Work task ▸ Repeat exactly the lines of the listing below, please, starting with the first and ending with the line containing "The spin-polarised runs"; leave out the rest.

Entries shown ▸
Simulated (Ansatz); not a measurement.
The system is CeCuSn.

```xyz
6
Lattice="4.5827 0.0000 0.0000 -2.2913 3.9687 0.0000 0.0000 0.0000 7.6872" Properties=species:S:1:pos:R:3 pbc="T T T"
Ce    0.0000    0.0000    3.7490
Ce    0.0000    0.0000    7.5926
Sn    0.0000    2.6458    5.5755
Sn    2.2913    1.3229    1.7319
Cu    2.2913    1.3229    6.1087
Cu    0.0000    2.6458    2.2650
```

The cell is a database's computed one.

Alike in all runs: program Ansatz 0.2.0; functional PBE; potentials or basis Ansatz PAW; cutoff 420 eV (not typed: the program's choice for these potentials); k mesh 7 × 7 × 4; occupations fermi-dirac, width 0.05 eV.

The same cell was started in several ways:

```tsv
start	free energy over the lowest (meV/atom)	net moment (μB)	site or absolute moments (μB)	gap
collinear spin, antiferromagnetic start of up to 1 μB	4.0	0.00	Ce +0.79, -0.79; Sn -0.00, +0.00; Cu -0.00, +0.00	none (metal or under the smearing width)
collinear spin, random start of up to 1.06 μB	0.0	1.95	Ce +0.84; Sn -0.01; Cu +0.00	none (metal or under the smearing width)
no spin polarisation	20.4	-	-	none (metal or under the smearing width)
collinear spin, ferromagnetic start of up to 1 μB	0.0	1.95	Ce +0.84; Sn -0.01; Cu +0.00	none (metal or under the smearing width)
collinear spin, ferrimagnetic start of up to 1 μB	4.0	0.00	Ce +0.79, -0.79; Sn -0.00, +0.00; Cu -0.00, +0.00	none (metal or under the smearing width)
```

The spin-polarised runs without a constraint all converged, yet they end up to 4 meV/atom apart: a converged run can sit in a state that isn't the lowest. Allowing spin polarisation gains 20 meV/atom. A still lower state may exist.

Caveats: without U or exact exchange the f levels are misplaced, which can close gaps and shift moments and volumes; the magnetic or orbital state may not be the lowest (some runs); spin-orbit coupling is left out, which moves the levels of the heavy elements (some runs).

Exercise response ▸
Simulated (Ansatz); not a measurement.
The system is CeCuSn.

```xyz
6
Lattice="4.5827 0.0000 0.0000 -2.2913 3.9687 0.0000 0.0000 0.0000 7.6872" Properties=species:S:1:pos:R:3 pbc="T T T"
Ce    0.0000    0.0000    3.7490
Ce    0.0000    0.0000    7.5926
Sn    0.0000    2.6458    5.5755
Sn    2.2913    1.3229    1.7319
Cu    2.2913    1.3229    6.1087
Cu    0.0000    2.6458    2.2650
```

The cell is a database's computed one.

Alike in all runs: program Ansatz 0.2.0; functional PBE; potentials or basis Ansatz PAW; cutoff 420 eV (not typed: the program's choice for these potentials); k mesh 7 × 7 × 4; occupations fermi-dirac, width 0.05 eV.

The same cell was started in several ways:

```tsv
start	free energy over the lowest (meV/atom)	net moment (μB)	site or absolute moments (μB)	gap
collinear spin, antiferromagnetic start of up to 1 μB	4.0	0.00	Ce +0.79, -0.79; Sn -0.00, +0.00; Cu -0.00, +0.00	none (metal or under the smearing width)
collinear spin, random start of up to 1.06 μB	0.0	1.95	Ce +0.84; Sn -0.01; Cu +0.00	none (metal or under the smearing width)
no spin polarisation	20.4	-	-	none (metal or under the smearing width)
collinear spin, ferromagnetic start of up to 1 μB	0.0	1.95	Ce +0.84; Sn -0.01; Cu +0.00	none (metal or under the smearing width)
collinear spin, ferrimagnetic start of up to 1 μB	4.0	0.00	Ce +0.79, -0.79; Sn -0.00, +0.00; Cu -0.00, +0.00	none (metal or under the smearing width)
```

The spin-polarised runs without a constraint all converged, yet they end up to 4 meV/atom apart: a converged run can sit in a state that isn't the lowest. Allowing spin polarisation gains 20 meV/atom. A still lower state may exist.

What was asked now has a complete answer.